Work order – For each line of the material below, give that line again word for word.

Information shown –
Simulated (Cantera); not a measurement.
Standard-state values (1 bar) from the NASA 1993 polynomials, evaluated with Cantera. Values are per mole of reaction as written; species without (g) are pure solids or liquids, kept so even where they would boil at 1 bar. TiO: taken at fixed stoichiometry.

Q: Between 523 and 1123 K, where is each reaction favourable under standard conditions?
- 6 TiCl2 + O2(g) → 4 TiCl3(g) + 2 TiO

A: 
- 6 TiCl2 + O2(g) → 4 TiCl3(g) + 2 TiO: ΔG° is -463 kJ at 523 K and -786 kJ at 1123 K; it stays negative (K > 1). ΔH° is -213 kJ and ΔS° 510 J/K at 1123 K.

Your solution –
Simulated (Cantera); not a measurement.
Standard-state values (1 bar) from the NASA 1993 polynomials, evaluated with Cantera. Values are per mole of reaction as written; species without (g) are pure solids or liquids, kept so even where they would boil at 1 bar. TiO: taken at fixed stoichiometry.

Q: Between 523 and 1123 K, where is each reaction favourable under standard conditions?
- 6 TiCl2 + O2(g) → 4 TiCl3(g) + 2 TiO

A: 
- 6 TiCl2 + O2(g) → 4 TiCl3(g) + 2 TiO: ΔG° is -463 kJ at 523 K and -786 kJ at 1123 K; it stays negative (K > 1). ΔH° is -213 kJ and ΔS° 510 J/K at 1123 K.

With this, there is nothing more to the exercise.